**Work request**
Lines from the top of the entries through the line that has "Forces are removed" must be duplicated exactly, and no others.

::: Extracted information

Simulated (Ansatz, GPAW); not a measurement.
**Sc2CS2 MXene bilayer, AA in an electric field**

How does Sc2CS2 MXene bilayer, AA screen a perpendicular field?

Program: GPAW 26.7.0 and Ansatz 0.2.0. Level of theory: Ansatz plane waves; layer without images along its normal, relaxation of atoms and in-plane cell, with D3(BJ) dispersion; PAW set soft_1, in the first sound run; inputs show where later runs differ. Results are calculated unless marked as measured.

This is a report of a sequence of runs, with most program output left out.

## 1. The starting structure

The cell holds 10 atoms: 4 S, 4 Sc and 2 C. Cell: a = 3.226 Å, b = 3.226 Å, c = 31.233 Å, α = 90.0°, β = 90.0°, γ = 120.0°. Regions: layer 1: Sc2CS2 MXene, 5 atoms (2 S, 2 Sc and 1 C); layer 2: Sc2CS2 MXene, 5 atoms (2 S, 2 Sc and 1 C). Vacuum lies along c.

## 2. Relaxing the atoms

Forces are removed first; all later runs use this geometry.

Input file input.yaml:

::::::

**Problem solution**
Simulated (Ansatz, GPAW); not a measurement.
**Sc2CS2 MXene bilayer, AA in an electric field**

How does Sc2CS2 MXene bilayer, AA screen a perpendicular field?

Program: GPAW 26.7.0 and Ansatz 0.2.0. Level of theory: Ansatz plane waves; layer without images along its normal, relaxation of atoms and in-plane cell, with D3(BJ) dispersion; PAW set soft_1, in the first sound run; inputs show where later runs differ. Results are calculated unless marked as measured.

This is a report of a sequence of runs, with most program output left out.

## 1. The starting structure

The cell holds 10 atoms: 4 S, 4 Sc and 2 C. Cell: a = 3.226 Å, b = 3.226 Å, c = 31.233 Å, α = 90.0°, β = 90.0°, γ = 120.0°. Regions: layer 1: Sc2CS2 MXene, 5 atoms (2 S, 2 Sc and 1 C); layer 2: Sc2CS2 MXene, 5 atoms (2 S, 2 Sc and 1 C). Vacuum lies along c.

## 2. Relaxing the atoms

Forces are removed first; all later runs use this geometry.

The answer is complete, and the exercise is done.